# Data
==*==
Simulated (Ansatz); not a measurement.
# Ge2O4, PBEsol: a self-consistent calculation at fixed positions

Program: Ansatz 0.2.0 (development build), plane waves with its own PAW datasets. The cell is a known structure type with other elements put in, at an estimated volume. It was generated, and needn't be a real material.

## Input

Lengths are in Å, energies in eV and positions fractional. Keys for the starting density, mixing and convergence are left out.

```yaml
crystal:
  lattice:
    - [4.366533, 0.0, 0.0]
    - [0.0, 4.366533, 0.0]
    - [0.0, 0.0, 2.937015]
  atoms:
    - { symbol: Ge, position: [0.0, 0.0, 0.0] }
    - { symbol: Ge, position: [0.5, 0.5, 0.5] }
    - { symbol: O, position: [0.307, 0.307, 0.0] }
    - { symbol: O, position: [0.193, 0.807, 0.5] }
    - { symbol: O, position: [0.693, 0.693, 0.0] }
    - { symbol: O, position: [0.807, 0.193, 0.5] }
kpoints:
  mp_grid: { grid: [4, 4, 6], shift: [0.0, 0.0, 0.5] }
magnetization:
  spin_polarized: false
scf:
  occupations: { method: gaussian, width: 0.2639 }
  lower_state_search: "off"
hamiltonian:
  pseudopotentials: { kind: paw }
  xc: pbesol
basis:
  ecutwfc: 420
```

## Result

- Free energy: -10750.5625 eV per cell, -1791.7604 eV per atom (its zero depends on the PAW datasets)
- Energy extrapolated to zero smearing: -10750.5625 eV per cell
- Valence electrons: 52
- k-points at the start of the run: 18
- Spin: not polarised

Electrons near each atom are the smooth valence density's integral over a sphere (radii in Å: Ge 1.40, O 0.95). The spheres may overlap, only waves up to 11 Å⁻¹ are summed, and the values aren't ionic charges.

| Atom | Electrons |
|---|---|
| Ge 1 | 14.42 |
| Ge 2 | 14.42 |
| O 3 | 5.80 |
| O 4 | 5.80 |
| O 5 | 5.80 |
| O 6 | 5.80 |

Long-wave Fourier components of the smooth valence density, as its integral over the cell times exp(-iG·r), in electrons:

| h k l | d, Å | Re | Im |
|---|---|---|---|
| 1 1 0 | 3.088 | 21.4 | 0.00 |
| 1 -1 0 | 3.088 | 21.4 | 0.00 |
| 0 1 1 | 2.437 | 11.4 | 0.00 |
==*==

# Brief
Of all the entries above, output exactly the lines between the one holding "- Free energy: -10750.5625" and the one holding "- Spin: not polarised", inclusive.

# Written solution
- Free energy: -10750.5625 eV per cell, -1791.7604 eV per atom (its zero depends on the PAW datasets)
- Energy extrapolated to zero smearing: -10750.5625 eV per cell
- Valence electrons: 52
- k-points at the start of the run: 18
- Spin: not polarised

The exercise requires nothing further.